◆ Action item: The line that contains "Ansatz 0.2.0; DFT" marks the end: retype the data below exactly from its first line through that line.

◇ ◇ ◇ ◇
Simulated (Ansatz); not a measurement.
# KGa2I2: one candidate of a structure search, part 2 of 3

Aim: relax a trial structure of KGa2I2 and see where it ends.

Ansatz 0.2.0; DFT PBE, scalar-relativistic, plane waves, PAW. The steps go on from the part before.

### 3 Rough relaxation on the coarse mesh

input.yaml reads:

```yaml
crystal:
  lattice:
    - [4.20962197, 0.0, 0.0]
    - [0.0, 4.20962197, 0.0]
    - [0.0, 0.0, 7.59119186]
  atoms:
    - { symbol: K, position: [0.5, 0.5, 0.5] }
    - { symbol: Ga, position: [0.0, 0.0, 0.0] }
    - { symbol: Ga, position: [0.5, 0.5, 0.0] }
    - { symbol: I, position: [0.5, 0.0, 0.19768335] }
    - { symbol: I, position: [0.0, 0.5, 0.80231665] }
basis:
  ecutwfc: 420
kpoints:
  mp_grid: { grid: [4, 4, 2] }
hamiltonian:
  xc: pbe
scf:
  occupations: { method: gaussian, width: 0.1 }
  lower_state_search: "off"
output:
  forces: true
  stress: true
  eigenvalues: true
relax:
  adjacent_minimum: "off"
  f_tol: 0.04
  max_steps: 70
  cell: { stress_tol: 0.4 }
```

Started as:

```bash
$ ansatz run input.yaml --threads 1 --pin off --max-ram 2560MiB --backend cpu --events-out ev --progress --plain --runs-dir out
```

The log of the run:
◇ ◇ ◇ ◇

◆ Task response:
Simulated (Ansatz); not a measurement.
# KGa2I2: one candidate of a structure search, part 2 of 3

Aim: relax a trial structure of KGa2I2 and see where it ends.

Ansatz 0.2.0; DFT PBE, scalar-relativistic, plane waves, PAW. The steps go on from the part before.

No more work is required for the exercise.